Extracted data:
■ ■ ■ ■ ■

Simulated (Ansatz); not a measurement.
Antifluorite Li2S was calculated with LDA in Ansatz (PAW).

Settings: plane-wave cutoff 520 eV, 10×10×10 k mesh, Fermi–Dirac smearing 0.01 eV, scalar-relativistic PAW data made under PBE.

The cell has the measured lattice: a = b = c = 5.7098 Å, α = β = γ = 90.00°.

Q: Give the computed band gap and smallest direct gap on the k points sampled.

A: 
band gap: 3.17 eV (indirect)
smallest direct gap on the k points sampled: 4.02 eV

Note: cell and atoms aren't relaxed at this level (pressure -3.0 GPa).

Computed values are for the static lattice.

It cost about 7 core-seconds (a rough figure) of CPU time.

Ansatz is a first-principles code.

■ ■ ■ ■ ■

Brief:
Produce a word-for-word restatement of all the records.

Response area:
Simulated (Ansatz); not a measurement.
Antifluorite Li2S was calculated with LDA in Ansatz (PAW).

Settings: plane-wave cutoff 520 eV, 10×10×10 k mesh, Fermi–Dirac smearing 0.01 eV, scalar-relativistic PAW data made under PBE.

The cell has the measured lattice: a = b = c = 5.7098 Å, α = β = γ = 90.00°.

Q: Give the computed band gap and smallest direct gap on the k points sampled.

A: 
band gap: 3.17 eV (indirect)
smallest direct gap on the k points sampled: 4.02 eV

Note: cell and atoms aren't relaxed at this level (pressure -3.0 GPa).

Computed values are for the static lattice.

It cost about 7 core-seconds (a rough figure) of CPU time.

Ansatz is a first-principles code.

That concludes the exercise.